REQUIRED ACTION — All of the lines below should be copied word for word.

--- --- ---
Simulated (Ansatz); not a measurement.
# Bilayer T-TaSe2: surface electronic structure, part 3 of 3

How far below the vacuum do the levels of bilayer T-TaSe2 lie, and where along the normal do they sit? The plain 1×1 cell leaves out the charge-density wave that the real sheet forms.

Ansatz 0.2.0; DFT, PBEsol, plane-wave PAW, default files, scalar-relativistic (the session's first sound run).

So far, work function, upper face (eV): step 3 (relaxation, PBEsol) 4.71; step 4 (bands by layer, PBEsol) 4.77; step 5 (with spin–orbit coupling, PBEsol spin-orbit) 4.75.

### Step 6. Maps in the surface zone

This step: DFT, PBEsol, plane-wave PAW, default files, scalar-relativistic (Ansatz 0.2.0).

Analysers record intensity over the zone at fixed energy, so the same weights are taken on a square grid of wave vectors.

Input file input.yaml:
--- --- ---

TASK RESPONSE —
Simulated (Ansatz); not a measurement.
# Bilayer T-TaSe2: surface electronic structure, part 3 of 3

How far below the vacuum do the levels of bilayer T-TaSe2 lie, and where along the normal do they sit? The plain 1×1 cell leaves out the charge-density wave that the real sheet forms.

Ansatz 0.2.0; DFT, PBEsol, plane-wave PAW, default files, scalar-relativistic (the session's first sound run).

So far, work function, upper face (eV): step 3 (relaxation, PBEsol) 4.71; step 4 (bands by layer, PBEsol) 4.77; step 5 (with spin–orbit coupling, PBEsol spin-orbit) 4.75.

### Step 6. Maps in the surface zone

This step: DFT, PBEsol, plane-wave PAW, default files, scalar-relativistic (Ansatz 0.2.0).

Analysers record intensity over the zone at fixed energy, so the same weights are taken on a square grid of wave vectors.

Input file input.yaml:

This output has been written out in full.